## Work task
The line containing "Ansatz 0.2.0 |" marks the end, so write out exactly every line from the top of the entries below through that one.

Dataset entries START

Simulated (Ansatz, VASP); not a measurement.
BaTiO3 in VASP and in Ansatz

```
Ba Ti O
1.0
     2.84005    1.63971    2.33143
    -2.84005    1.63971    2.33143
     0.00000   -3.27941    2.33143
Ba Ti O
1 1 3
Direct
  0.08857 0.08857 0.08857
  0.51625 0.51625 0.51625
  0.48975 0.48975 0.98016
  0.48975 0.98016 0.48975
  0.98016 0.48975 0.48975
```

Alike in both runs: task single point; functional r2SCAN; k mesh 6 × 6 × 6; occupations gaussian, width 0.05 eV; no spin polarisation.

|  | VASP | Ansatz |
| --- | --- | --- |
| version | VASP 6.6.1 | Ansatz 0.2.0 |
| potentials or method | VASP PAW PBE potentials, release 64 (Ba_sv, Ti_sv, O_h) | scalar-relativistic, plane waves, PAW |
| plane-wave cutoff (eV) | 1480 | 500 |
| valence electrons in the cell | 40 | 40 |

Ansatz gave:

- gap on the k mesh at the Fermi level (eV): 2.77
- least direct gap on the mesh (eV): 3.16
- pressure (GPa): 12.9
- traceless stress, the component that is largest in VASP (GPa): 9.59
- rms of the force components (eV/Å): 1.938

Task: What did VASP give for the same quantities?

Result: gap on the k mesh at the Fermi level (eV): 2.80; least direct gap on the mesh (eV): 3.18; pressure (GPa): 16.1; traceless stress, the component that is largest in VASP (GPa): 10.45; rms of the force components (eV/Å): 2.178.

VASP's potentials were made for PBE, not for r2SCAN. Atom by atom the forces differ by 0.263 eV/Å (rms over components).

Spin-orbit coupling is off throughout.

Dataset entries END

## Written solution
Simulated (Ansatz, VASP); not a measurement.
BaTiO3 in VASP and in Ansatz

```
Ba Ti O
1.0
     2.84005    1.63971    2.33143
    -2.84005    1.63971    2.33143
     0.00000   -3.27941    2.33143
Ba Ti O
1 1 3
Direct
  0.08857 0.08857 0.08857
  0.51625 0.51625 0.51625
  0.48975 0.48975 0.98016
  0.48975 0.98016 0.48975
  0.98016 0.48975 0.48975
```

Alike in both runs: task single point; functional r2SCAN; k mesh 6 × 6 × 6; occupations gaussian, width 0.05 eV; no spin polarisation.

|  | VASP | Ansatz |
| --- | --- | --- |
| version | VASP 6.6.1 | Ansatz 0.2.0 |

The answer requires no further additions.